*INFORMATION GIVEN:*
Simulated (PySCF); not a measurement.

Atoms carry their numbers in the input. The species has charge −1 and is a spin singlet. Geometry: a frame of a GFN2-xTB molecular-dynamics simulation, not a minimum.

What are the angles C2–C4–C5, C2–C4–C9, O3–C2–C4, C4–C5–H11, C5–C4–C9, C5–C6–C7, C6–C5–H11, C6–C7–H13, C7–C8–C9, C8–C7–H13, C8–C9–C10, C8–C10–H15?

*ASSIGNED TASK:* Line by line, retype the records with no changes.

*TASK OUTPUT:*
Simulated (PySCF); not a measurement.

Atoms carry their numbers in the input. The species has charge −1 and is a spin singlet. Geometry: a frame of a GFN2-xTB molecular-dynamics simulation, not a minimum.

What are the angles C2–C4–C5, C2–C4–C9, O3–C2–C4, C4–C5–H11, C5–C4–C9, C5–C6–C7, C6–C5–H11, C6–C7–H13, C7–C8–C9, C8–C7–H13, C8–C9–C10, C8–C10–H15?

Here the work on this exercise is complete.